*** Given information Section Begins ***

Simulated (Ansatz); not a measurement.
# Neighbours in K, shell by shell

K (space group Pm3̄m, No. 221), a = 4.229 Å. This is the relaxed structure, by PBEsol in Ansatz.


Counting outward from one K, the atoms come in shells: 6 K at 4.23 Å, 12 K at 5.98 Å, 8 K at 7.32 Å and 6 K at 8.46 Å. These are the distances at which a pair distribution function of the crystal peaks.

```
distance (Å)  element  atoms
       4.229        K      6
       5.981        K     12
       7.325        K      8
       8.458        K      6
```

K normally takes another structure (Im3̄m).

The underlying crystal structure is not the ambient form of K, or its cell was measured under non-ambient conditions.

*** Given information Section Ends ***

Assignment – Transcribe, in full, each record that appears above.

Exercise result –
Simulated (Ansatz); not a measurement.
# Neighbours in K, shell by shell

K (space group Pm3̄m, No. 221), a = 4.229 Å. This is the relaxed structure, by PBEsol in Ansatz.


Counting outward from one K, the atoms come in shells: 6 K at 4.23 Å, 12 K at 5.98 Å, 8 K at 7.32 Å and 6 K at 8.46 Å. These are the distances at which a pair distribution function of the crystal peaks.

```
distance (Å)  element  atoms
       4.229        K      6
       5.981        K     12
       7.325        K      8
       8.458        K      6
```

K normally takes another structure (Im3̄m).

The underlying crystal structure is not the ambient form of K, or its cell was measured under non-ambient conditions.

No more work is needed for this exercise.